Assigned task: Find the line with "Mo-95 has I" in the entries below. Repeat it, every following line, and the line with "Question: Give C_Q, η, the", exactly and with nothing added.

-------- Records provided

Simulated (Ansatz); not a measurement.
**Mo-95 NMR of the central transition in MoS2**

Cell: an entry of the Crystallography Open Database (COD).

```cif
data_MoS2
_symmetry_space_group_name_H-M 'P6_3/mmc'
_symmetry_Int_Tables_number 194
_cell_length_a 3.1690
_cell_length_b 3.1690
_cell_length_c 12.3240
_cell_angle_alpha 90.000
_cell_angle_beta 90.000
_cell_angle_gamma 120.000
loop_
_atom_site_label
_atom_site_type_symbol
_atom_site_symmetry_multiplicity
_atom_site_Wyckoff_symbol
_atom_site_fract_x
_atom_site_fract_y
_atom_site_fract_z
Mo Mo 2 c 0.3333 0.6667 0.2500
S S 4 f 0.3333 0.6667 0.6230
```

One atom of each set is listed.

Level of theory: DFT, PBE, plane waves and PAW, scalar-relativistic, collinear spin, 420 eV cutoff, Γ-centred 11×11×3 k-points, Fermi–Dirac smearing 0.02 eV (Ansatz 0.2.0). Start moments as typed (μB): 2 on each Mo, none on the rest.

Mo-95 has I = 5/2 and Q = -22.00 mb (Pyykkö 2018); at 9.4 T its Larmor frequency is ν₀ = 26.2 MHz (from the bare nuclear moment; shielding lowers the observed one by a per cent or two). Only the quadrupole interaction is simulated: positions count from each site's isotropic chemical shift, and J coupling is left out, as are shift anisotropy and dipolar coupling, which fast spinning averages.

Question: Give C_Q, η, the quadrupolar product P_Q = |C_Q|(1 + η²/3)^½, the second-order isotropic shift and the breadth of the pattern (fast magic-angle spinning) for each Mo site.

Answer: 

----------------

Result:
Mo-95 has I = 5/2 and Q = -22.00 mb (Pyykkö 2018); at 9.4 T its Larmor frequency is ν₀ = 26.2 MHz (from the bare nuclear moment; shielding lowers the observed one by a per cent or two). Only the quadrupole interaction is simulated: positions count from each site's isotropic chemical shift, and J coupling is left out, as are shift anisotropy and dipolar coupling, which fast spinning averages.

Question: Give C_Q, η, the quadrupolar product P_Q = |C_Q|(1 + η²/3)^½, the second-order isotropic shift and the breadth of the pattern (fast magic-angle spinning) for each Mo site.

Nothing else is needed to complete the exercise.